## WORK ITEM
Copy all of the records word for word.

## DATA EXTRACT
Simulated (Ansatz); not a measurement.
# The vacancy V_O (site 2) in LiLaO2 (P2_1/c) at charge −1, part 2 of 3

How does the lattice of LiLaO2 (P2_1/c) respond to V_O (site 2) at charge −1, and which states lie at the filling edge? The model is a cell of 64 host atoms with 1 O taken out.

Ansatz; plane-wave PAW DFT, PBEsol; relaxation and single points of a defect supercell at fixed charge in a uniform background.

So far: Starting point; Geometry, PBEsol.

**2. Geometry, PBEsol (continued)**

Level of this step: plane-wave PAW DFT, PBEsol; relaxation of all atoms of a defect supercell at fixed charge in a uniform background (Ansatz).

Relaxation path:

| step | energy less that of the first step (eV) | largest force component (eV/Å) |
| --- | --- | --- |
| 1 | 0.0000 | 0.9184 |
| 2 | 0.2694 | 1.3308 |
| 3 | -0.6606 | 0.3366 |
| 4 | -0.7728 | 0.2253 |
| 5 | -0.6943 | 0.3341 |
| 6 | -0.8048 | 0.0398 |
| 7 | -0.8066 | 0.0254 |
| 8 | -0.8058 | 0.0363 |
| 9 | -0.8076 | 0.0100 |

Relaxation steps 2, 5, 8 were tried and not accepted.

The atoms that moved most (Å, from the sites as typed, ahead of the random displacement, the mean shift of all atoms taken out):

## TASK OUTPUT
Simulated (Ansatz); not a measurement.
# The vacancy V_O (site 2) in LiLaO2 (P2_1/c) at charge −1, part 2 of 3

How does the lattice of LiLaO2 (P2_1/c) respond to V_O (site 2) at charge −1, and which states lie at the filling edge? The model is a cell of 64 host atoms with 1 O taken out.

Ansatz; plane-wave PAW DFT, PBEsol; relaxation and single points of a defect supercell at fixed charge in a uniform background.

So far: Starting point; Geometry, PBEsol.

**2. Geometry, PBEsol (continued)**

Level of this step: plane-wave PAW DFT, PBEsol; relaxation of all atoms of a defect supercell at fixed charge in a uniform background (Ansatz).

Relaxation path:

| step | energy less that of the first step (eV) | largest force component (eV/Å) |
| --- | --- | --- |
| 1 | 0.0000 | 0.9184 |
| 2 | 0.2694 | 1.3308 |
| 3 | -0.6606 | 0.3366 |
| 4 | -0.7728 | 0.2253 |
| 5 | -0.6943 | 0.3341 |
| 6 | -0.8048 | 0.0398 |
| 7 | -0.8066 | 0.0254 |
| 8 | -0.8058 | 0.0363 |
| 9 | -0.8076 | 0.0100 |

Relaxation steps 2, 5, 8 were tried and not accepted.

The atoms that moved most (Å, from the sites as typed, ahead of the random displacement, the mean shift of all atoms taken out):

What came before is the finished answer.